# SUPPLIED DATA:
== == ==
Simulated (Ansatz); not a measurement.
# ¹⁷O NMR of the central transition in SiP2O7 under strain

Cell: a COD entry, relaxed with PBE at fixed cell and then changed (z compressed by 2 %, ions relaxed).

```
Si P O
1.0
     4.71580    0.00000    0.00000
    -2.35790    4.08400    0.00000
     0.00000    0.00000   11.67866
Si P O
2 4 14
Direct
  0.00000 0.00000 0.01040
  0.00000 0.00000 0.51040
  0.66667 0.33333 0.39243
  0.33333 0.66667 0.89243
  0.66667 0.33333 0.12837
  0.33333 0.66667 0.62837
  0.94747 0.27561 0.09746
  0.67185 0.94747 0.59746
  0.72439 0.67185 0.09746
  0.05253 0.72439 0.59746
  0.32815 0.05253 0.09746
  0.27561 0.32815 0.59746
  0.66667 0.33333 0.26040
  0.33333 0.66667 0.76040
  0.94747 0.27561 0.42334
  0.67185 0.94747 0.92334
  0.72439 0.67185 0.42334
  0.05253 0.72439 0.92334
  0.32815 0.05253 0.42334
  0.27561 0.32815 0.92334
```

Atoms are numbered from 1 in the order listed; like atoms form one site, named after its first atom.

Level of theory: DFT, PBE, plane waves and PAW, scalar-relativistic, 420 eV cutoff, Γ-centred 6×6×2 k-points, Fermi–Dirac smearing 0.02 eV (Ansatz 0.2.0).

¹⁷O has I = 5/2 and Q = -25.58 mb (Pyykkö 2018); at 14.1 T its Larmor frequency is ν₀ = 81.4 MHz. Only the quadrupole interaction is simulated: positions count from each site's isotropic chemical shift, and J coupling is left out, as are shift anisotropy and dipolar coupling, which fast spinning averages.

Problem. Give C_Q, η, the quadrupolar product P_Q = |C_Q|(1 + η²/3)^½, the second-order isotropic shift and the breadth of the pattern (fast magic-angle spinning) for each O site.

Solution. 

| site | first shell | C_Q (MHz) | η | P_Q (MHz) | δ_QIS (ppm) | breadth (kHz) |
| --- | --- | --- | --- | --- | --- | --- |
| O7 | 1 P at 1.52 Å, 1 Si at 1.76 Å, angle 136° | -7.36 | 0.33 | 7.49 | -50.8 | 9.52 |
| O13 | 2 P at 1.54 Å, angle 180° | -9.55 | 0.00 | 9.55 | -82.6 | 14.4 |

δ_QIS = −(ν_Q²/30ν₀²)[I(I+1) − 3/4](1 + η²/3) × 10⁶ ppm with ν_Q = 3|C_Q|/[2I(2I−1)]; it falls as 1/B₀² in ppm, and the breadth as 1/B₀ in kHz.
== == ==

# ASSIGNMENT:
Repeat the material word for word from its opening line up to and including the line containing "-82.6 | 14.4 |".

# PROBLEM SOLUTION:
Simulated (Ansatz); not a measurement.
# ¹⁷O NMR of the central transition in SiP2O7 under strain

Cell: a COD entry, relaxed with PBE at fixed cell and then changed (z compressed by 2 %, ions relaxed).

```
Si P O
1.0
     4.71580    0.00000    0.00000
    -2.35790    4.08400    0.00000
     0.00000    0.00000   11.67866
Si P O
2 4 14
Direct
  0.00000 0.00000 0.01040
  0.00000 0.00000 0.51040
  0.66667 0.33333 0.39243
  0.33333 0.66667 0.89243
  0.66667 0.33333 0.12837
  0.33333 0.66667 0.62837
  0.94747 0.27561 0.09746
  0.67185 0.94747 0.59746
  0.72439 0.67185 0.09746
  0.05253 0.72439 0.59746
  0.32815 0.05253 0.09746
  0.27561 0.32815 0.59746
  0.66667 0.33333 0.26040
  0.33333 0.66667 0.76040
  0.94747 0.27561 0.42334
  0.67185 0.94747 0.92334
  0.72439 0.67185 0.42334
  0.05253 0.72439 0.92334
  0.32815 0.05253 0.42334
  0.27561 0.32815 0.92334
```

Atoms are numbered from 1 in the order listed; like atoms form one site, named after its first atom.

Level of theory: DFT, PBE, plane waves and PAW, scalar-relativistic, 420 eV cutoff, Γ-centred 6×6×2 k-points, Fermi–Dirac smearing 0.02 eV (Ansatz 0.2.0).

¹⁷O has I = 5/2 and Q = -25.58 mb (Pyykkö 2018); at 14.1 T its Larmor frequency is ν₀ = 81.4 MHz. Only the quadrupole interaction is simulated: positions count from each site's isotropic chemical shift, and J coupling is left out, as are shift anisotropy and dipolar coupling, which fast spinning averages.

Problem. Give C_Q, η, the quadrupolar product P_Q = |C_Q|(1 + η²/3)^½, the second-order isotropic shift and the breadth of the pattern (fast magic-angle spinning) for each O site.

Solution. 

| site | first shell | C_Q (MHz) | η | P_Q (MHz) | δ_QIS (ppm) | breadth (kHz) |
| --- | --- | --- | --- | --- | --- | --- |
| O7 | 1 P at 1.52 Å, 1 Si at 1.76 Å, angle 136° | -7.36 | 0.33 | 7.49 | -50.8 | 9.52 |
| O13 | 2 P at 1.54 Å, angle 180° | -9.55 | 0.00 | 9.55 | -82.6 | 14.4 |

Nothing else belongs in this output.